▸ Activity
Produce an exact copy of the lines below, starting at the first and ending with the line containing "O 3 | 5.49 |".

▸ Supplied records
►
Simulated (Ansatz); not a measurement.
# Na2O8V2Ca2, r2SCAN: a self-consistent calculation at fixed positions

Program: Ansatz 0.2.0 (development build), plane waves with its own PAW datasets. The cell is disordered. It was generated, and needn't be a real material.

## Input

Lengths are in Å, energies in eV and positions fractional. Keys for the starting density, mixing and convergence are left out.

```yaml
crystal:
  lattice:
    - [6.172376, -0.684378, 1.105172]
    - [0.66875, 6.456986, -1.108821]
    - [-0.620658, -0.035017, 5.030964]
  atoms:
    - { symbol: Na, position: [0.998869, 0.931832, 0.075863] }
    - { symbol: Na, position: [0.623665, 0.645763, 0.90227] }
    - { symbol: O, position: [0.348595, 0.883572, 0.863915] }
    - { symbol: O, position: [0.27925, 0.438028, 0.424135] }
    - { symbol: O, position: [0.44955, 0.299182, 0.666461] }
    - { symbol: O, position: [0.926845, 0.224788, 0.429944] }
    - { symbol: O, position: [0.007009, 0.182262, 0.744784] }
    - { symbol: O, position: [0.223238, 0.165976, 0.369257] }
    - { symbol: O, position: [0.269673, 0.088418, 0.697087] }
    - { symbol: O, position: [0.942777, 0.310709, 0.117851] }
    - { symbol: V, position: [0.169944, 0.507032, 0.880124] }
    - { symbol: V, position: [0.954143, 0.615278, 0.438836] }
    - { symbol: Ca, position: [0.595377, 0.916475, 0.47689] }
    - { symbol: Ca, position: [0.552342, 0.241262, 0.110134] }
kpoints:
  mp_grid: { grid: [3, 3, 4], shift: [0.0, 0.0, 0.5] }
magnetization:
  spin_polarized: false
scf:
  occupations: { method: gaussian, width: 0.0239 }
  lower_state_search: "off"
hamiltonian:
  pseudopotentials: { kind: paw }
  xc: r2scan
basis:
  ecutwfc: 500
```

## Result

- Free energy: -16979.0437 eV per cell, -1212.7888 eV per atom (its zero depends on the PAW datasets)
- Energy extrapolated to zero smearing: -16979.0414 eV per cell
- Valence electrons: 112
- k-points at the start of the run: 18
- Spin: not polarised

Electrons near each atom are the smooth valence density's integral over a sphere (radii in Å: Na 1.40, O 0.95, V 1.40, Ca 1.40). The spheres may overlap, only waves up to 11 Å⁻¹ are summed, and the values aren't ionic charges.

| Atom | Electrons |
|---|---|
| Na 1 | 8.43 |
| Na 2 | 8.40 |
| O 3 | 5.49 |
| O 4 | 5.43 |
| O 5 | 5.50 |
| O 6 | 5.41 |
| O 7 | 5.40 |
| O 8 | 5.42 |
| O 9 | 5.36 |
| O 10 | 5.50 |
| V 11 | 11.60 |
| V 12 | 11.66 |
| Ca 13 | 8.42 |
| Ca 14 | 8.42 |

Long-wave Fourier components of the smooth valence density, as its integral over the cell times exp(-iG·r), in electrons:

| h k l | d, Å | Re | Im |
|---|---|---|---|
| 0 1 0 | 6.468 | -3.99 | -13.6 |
◄

▸ Your solution
Simulated (Ansatz); not a measurement.
# Na2O8V2Ca2, r2SCAN: a self-consistent calculation at fixed positions

Program: Ansatz 0.2.0 (development build), plane waves with its own PAW datasets. The cell is disordered. It was generated, and needn't be a real material.

## Input

Lengths are in Å, energies in eV and positions fractional. Keys for the starting density, mixing and convergence are left out.

```yaml
crystal:
  lattice:
    - [6.172376, -0.684378, 1.105172]
    - [0.66875, 6.456986, -1.108821]
    - [-0.620658, -0.035017, 5.030964]
  atoms:
    - { symbol: Na, position: [0.998869, 0.931832, 0.075863] }
    - { symbol: Na, position: [0.623665, 0.645763, 0.90227] }
    - { symbol: O, position: [0.348595, 0.883572, 0.863915] }
    - { symbol: O, position: [0.27925, 0.438028, 0.424135] }
    - { symbol: O, position: [0.44955, 0.299182, 0.666461] }
    - { symbol: O, position: [0.926845, 0.224788, 0.429944] }
    - { symbol: O, position: [0.007009, 0.182262, 0.744784] }
    - { symbol: O, position: [0.223238, 0.165976, 0.369257] }
    - { symbol: O, position: [0.269673, 0.088418, 0.697087] }
    - { symbol: O, position: [0.942777, 0.310709, 0.117851] }
    - { symbol: V, position: [0.169944, 0.507032, 0.880124] }
    - { symbol: V, position: [0.954143, 0.615278, 0.438836] }
    - { symbol: Ca, position: [0.595377, 0.916475, 0.47689] }
    - { symbol: Ca, position: [0.552342, 0.241262, 0.110134] }
kpoints:
  mp_grid: { grid: [3, 3, 4], shift: [0.0, 0.0, 0.5] }
magnetization:
  spin_polarized: false
scf:
  occupations: { method: gaussian, width: 0.0239 }
  lower_state_search: "off"
hamiltonian:
  pseudopotentials: { kind: paw }
  xc: r2scan
basis:
  ecutwfc: 500
```

## Result

- Free energy: -16979.0437 eV per cell, -1212.7888 eV per atom (its zero depends on the PAW datasets)
- Energy extrapolated to zero smearing: -16979.0414 eV per cell
- Valence electrons: 112
- k-points at the start of the run: 18
- Spin: not polarised

Electrons near each atom are the smooth valence density's integral over a sphere (radii in Å: Na 1.40, O 0.95, V 1.40, Ca 1.40). The spheres may overlap, only waves up to 11 Å⁻¹ are summed, and the values aren't ionic charges.

| Atom | Electrons |
|---|---|
| Na 1 | 8.43 |
| Na 2 | 8.40 |
| O 3 | 5.49 |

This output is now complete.